▸ **Task item**
Your answer must be the lines of the entries below, exactly as written, from the first line through the line containing "Ferromagnetic (within this".

---+---
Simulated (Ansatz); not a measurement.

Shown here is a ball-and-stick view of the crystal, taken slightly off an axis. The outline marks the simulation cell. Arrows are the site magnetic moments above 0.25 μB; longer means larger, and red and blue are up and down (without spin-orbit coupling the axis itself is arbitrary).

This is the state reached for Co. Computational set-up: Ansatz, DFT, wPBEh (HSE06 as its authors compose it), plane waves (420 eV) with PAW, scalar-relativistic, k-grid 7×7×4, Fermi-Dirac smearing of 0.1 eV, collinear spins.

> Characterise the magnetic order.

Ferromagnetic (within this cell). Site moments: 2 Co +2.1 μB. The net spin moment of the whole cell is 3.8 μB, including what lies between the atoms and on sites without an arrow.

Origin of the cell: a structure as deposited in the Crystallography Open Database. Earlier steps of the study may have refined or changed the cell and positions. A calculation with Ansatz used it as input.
---+---

▸ **Task output**
Simulated (Ansatz); not a measurement.

Shown here is a ball-and-stick view of the crystal, taken slightly off an axis. The outline marks the simulation cell. Arrows are the site magnetic moments above 0.25 μB; longer means larger, and red and blue are up and down (without spin-orbit coupling the axis itself is arbitrary).

This is the state reached for Co. Computational set-up: Ansatz, DFT, wPBEh (HSE06 as its authors compose it), plane waves (420 eV) with PAW, scalar-relativistic, k-grid 7×7×4, Fermi-Dirac smearing of 0.1 eV, collinear spins.

> Characterise the magnetic order.

Ferromagnetic (within this cell). Site moments: 2 Co +2.1 μB. The net spin moment of the whole cell is 3.8 μB, including what lies between the atoms and on sites without an arrow.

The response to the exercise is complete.